▸ **Work request**
Begin with the first line of the listing and quote every line through the one containing "Result: A parabola"; give only those lines.

▸ **Material shown**
##############################
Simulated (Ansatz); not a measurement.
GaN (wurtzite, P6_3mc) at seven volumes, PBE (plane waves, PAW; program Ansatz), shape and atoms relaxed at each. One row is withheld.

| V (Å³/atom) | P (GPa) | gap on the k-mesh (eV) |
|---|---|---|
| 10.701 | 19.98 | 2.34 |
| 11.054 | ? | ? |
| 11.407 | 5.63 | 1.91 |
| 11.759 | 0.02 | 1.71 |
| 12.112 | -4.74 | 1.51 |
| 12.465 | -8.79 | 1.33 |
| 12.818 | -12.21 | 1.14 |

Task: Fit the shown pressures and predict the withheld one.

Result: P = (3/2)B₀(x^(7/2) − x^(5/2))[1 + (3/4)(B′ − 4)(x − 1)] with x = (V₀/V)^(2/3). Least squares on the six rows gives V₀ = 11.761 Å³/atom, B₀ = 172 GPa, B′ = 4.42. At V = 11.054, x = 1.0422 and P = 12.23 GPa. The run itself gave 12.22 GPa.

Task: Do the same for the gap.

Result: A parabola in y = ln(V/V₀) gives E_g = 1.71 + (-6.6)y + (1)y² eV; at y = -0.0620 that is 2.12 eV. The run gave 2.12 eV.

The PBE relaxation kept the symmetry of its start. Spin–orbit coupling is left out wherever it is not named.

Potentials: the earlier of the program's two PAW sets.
##############################

▸ **Task output**
Simulated (Ansatz); not a measurement.
GaN (wurtzite, P6_3mc) at seven volumes, PBE (plane waves, PAW; program Ansatz), shape and atoms relaxed at each. One row is withheld.

| V (Å³/atom) | P (GPa) | gap on the k-mesh (eV) |
|---|---|---|
| 10.701 | 19.98 | 2.34 |
| 11.054 | ? | ? |
| 11.407 | 5.63 | 1.91 |
| 11.759 | 0.02 | 1.71 |
| 12.112 | -4.74 | 1.51 |
| 12.465 | -8.79 | 1.33 |
| 12.818 | -12.21 | 1.14 |

Task: Fit the shown pressures and predict the withheld one.

Result: P = (3/2)B₀(x^(7/2) − x^(5/2))[1 + (3/4)(B′ − 4)(x − 1)] with x = (V₀/V)^(2/3). Least squares on the six rows gives V₀ = 11.761 Å³/atom, B₀ = 172 GPa, B′ = 4.42. At V = 11.054, x = 1.0422 and P = 12.23 GPa. The run itself gave 12.22 GPa.

Task: Do the same for the gap.

Result: A parabola in y = ln(V/V₀) gives E_g = 1.71 + (-6.6)y + (1)y² eV; at y = -0.0620 that is 2.12 eV. The run gave 2.12 eV.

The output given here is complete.